** Opening Data records block **

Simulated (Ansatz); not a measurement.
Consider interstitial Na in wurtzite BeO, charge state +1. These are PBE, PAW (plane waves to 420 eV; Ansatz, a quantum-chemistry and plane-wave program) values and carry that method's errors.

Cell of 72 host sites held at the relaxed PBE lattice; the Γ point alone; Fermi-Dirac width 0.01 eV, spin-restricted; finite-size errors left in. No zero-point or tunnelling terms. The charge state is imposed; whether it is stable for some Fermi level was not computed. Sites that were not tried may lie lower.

** Closing Data records block **

* Work task *
What is needed is an exact repetition of all the entries above.

* Exercise output *
Simulated (Ansatz); not a measurement.
Consider interstitial Na in wurtzite BeO, charge state +1. These are PBE, PAW (plane waves to 420 eV; Ansatz, a quantum-chemistry and plane-wave program) values and carry that method's errors.

Cell of 72 host sites held at the relaxed PBE lattice; the Γ point alone; Fermi-Dirac width 0.01 eV, spin-restricted; finite-size errors left in. No zero-point or tunnelling terms. The charge state is imposed; whether it is stable for some Fermi level was not computed. Sites that were not tried may lie lower.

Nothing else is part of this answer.